SUPPLIED DATA START

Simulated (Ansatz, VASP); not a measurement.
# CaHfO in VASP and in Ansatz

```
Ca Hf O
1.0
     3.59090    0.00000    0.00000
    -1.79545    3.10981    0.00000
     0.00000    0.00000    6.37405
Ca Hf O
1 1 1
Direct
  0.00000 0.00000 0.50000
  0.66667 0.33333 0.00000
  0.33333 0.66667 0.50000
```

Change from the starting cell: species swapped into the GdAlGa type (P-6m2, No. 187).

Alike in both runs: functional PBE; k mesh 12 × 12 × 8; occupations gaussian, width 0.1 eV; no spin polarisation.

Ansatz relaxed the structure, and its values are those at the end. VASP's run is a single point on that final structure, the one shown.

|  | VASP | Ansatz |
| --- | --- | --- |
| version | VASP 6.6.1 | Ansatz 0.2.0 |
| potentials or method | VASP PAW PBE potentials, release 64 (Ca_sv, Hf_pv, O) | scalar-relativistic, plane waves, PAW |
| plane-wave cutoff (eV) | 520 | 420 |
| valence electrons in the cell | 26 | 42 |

SUPPLIED DATA END

WORK TASK –
Reproduce each line of the material exactly as given.

TASK ANSWER –
Simulated (Ansatz, VASP); not a measurement.
# CaHfO in VASP and in Ansatz

```
Ca Hf O
1.0
     3.59090    0.00000    0.00000
    -1.79545    3.10981    0.00000
     0.00000    0.00000    6.37405
Ca Hf O
1 1 1
Direct
  0.00000 0.00000 0.50000
  0.66667 0.33333 0.00000
  0.33333 0.66667 0.50000
```

Change from the starting cell: species swapped into the GdAlGa type (P-6m2, No. 187).

Alike in both runs: functional PBE; k mesh 12 × 12 × 8; occupations gaussian, width 0.1 eV; no spin polarisation.

Ansatz relaxed the structure, and its values are those at the end. VASP's run is a single point on that final structure, the one shown.

|  | VASP | Ansatz |
| --- | --- | --- |
| version | VASP 6.6.1 | Ansatz 0.2.0 |
| potentials or method | VASP PAW PBE potentials, release 64 (Ca_sv, Hf_pv, O) | scalar-relativistic, plane waves, PAW |
| plane-wave cutoff (eV) | 520 | 420 |
| valence electrons in the cell | 26 | 42 |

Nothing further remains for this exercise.